#### Work item:
Give every line of the records exactly, please, from the first up to and including the one containing "- k mesh: 3 × 3 × 3".

#### Given records:

=== Begin Enclosure ===

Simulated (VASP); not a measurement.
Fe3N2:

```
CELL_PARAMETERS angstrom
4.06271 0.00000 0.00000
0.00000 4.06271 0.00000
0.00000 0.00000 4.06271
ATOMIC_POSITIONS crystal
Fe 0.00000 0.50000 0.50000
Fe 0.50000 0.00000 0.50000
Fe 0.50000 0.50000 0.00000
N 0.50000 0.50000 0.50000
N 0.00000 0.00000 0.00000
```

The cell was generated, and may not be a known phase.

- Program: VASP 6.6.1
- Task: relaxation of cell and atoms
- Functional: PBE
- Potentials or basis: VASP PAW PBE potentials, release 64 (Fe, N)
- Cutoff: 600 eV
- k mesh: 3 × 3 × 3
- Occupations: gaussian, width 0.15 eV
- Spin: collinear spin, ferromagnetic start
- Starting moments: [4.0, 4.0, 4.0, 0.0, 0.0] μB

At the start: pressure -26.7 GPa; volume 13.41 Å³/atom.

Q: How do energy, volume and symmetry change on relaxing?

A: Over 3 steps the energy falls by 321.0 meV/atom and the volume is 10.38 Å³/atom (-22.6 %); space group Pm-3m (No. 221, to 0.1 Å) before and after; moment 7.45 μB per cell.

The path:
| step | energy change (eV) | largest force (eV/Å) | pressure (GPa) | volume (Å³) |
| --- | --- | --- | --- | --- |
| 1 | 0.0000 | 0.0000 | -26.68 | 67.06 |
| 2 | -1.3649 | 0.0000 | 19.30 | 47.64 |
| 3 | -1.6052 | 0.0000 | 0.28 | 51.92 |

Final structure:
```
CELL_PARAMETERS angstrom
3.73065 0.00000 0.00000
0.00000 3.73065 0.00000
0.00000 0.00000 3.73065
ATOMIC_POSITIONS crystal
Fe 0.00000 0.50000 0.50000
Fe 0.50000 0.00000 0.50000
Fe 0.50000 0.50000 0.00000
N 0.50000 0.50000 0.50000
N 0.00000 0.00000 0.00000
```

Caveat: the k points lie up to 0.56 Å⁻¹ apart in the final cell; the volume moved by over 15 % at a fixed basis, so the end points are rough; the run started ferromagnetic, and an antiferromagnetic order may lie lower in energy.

=== End Enclosure ===

#### Exercise result:
Simulated (VASP); not a measurement.
Fe3N2:

```
CELL_PARAMETERS angstrom
4.06271 0.00000 0.00000
0.00000 4.06271 0.00000
0.00000 0.00000 4.06271
ATOMIC_POSITIONS crystal
Fe 0.00000 0.50000 0.50000
Fe 0.50000 0.00000 0.50000
Fe 0.50000 0.50000 0.00000
N 0.50000 0.50000 0.50000
N 0.00000 0.00000 0.00000
```

The cell was generated, and may not be a known phase.

- Program: VASP 6.6.1
- Task: relaxation of cell and atoms
- Functional: PBE
- Potentials or basis: VASP PAW PBE potentials, release 64 (Fe, N)
- Cutoff: 600 eV
- k mesh: 3 × 3 × 3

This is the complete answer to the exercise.